- _Listed entries_
Content starts

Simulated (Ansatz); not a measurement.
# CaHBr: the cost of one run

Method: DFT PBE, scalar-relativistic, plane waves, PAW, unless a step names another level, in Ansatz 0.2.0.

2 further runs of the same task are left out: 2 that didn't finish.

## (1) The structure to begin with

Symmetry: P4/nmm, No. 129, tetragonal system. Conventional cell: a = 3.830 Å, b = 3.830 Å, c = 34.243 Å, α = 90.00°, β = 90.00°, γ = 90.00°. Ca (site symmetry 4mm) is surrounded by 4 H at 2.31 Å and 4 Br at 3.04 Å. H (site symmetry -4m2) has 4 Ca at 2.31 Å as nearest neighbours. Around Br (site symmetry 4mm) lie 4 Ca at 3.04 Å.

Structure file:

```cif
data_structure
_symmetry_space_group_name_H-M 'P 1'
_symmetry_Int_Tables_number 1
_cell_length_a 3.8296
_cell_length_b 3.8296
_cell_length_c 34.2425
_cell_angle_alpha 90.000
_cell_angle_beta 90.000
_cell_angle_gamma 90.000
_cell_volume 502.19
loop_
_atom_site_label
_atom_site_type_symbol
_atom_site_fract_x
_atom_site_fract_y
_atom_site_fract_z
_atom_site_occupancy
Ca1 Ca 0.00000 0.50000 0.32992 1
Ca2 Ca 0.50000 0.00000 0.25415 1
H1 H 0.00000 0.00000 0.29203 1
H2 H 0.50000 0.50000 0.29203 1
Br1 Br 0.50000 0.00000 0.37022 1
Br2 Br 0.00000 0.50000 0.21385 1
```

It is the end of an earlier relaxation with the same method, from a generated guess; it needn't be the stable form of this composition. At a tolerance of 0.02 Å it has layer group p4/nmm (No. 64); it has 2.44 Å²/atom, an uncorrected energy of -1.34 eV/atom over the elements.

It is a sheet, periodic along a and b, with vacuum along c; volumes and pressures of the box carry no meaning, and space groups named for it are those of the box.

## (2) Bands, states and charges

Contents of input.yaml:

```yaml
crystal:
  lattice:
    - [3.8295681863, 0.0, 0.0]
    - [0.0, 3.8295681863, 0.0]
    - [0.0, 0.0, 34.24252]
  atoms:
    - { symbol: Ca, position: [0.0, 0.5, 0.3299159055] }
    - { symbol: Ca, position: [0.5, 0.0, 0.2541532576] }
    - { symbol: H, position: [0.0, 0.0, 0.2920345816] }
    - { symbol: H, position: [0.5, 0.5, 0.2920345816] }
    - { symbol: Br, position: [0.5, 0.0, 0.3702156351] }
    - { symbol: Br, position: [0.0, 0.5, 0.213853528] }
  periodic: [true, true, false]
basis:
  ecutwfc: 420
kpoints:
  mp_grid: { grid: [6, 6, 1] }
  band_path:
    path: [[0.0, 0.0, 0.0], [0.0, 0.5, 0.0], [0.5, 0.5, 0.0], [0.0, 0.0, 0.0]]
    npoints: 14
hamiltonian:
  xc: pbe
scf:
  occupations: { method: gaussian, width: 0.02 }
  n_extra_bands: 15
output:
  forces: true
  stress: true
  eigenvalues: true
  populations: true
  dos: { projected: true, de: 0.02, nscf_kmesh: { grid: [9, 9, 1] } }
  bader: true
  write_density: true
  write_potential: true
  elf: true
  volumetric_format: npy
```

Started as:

Content ends

- _Exercise_
Beginning at the line above that contains "## (1) The structure to begin with", return each line exactly through the line that contains "## (2) Bands, states and charges", and no others.

- _Exercise output_
## (1) The structure to begin with

Symmetry: P4/nmm, No. 129, tetragonal system. Conventional cell: a = 3.830 Å, b = 3.830 Å, c = 34.243 Å, α = 90.00°, β = 90.00°, γ = 90.00°. Ca (site symmetry 4mm) is surrounded by 4 H at 2.31 Å and 4 Br at 3.04 Å. H (site symmetry -4m2) has 4 Ca at 2.31 Å as nearest neighbours. Around Br (site symmetry 4mm) lie 4 Ca at 3.04 Å.

Structure file:

```cif
data_structure
_symmetry_space_group_name_H-M 'P 1'
_symmetry_Int_Tables_number 1
_cell_length_a 3.8296
_cell_length_b 3.8296
_cell_length_c 34.2425
_cell_angle_alpha 90.000
_cell_angle_beta 90.000
_cell_angle_gamma 90.000
_cell_volume 502.19
loop_
_atom_site_label
_atom_site_type_symbol
_atom_site_fract_x
_atom_site_fract_y
_atom_site_fract_z
_atom_site_occupancy
Ca1 Ca 0.00000 0.50000 0.32992 1
Ca2 Ca 0.50000 0.00000 0.25415 1
H1 H 0.00000 0.00000 0.29203 1
H2 H 0.50000 0.50000 0.29203 1
Br1 Br 0.50000 0.00000 0.37022 1
Br2 Br 0.00000 0.50000 0.21385 1
```

It is the end of an earlier relaxation with the same method, from a generated guess; it needn't be the stable form of this composition. At a tolerance of 0.02 Å it has layer group p4/nmm (No. 64); it has 2.44 Å²/atom, an uncorrected energy of -1.34 eV/atom over the elements.

It is a sheet, periodic along a and b, with vacuum along c; volumes and pressures of the box carry no meaning, and space groups named for it are those of the box.

## (2) Bands, states and charges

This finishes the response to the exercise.